_Data to examine_

• • •

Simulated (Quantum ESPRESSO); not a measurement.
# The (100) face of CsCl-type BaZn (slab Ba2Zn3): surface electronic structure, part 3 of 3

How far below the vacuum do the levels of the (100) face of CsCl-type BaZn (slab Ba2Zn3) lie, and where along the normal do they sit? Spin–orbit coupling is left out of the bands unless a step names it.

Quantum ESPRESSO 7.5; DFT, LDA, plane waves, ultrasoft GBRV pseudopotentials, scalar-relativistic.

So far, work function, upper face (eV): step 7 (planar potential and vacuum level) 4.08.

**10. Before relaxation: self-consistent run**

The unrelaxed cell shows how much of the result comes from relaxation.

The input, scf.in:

• • •

_Work item_
For this exercise, retype the entire listing exactly.

_Answer section_
Simulated (Quantum ESPRESSO); not a measurement.
# The (100) face of CsCl-type BaZn (slab Ba2Zn3): surface electronic structure, part 3 of 3

How far below the vacuum do the levels of the (100) face of CsCl-type BaZn (slab Ba2Zn3) lie, and where along the normal do they sit? Spin–orbit coupling is left out of the bands unless a step names it.

Quantum ESPRESSO 7.5; DFT, LDA, plane waves, ultrasoft GBRV pseudopotentials, scalar-relativistic.

So far, work function, upper face (eV): step 7 (planar potential and vacuum level) 4.08.

**10. Before relaxation: self-consistent run**

The unrelaxed cell shows how much of the result comes from relaxation.

The input, scf.in:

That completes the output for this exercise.